———

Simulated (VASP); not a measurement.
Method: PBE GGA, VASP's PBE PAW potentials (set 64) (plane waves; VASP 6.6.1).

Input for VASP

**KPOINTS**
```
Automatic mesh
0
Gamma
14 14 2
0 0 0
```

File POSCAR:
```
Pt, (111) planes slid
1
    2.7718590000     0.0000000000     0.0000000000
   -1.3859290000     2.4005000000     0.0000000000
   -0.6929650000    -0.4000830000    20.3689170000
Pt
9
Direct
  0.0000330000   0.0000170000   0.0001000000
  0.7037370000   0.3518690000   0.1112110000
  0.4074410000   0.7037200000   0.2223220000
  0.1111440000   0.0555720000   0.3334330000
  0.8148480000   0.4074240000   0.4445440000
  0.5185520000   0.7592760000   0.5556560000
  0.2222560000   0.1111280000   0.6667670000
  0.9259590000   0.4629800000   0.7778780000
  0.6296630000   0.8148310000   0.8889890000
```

———

§ WORK TASK: Output the entries above in their entirety, exactly as written.

§ YOUR SOLUTION:
Simulated (VASP); not a measurement.
Method: PBE GGA, VASP's PBE PAW potentials (set 64) (plane waves; VASP 6.6.1).

Input for VASP

**KPOINTS**
```
Automatic mesh
0
Gamma
14 14 2
0 0 0
```

File POSCAR:
```
Pt, (111) planes slid
1
    2.7718590000     0.0000000000     0.0000000000
   -1.3859290000     2.4005000000     0.0000000000
   -0.6929650000    -0.4000830000    20.3689170000
Pt
9
Direct
  0.0000330000   0.0000170000   0.0001000000
  0.7037370000   0.3518690000   0.1112110000
  0.4074410000   0.7037200000   0.2223220000
  0.1111440000   0.0555720000   0.3334330000
  0.8148480000   0.4074240000   0.4445440000
  0.5185520000   0.7592760000   0.5556560000
  0.2222560000   0.1111280000   0.6667670000
  0.9259590000   0.4629800000   0.7778780000
  0.6296630000   0.8148310000   0.8889890000
```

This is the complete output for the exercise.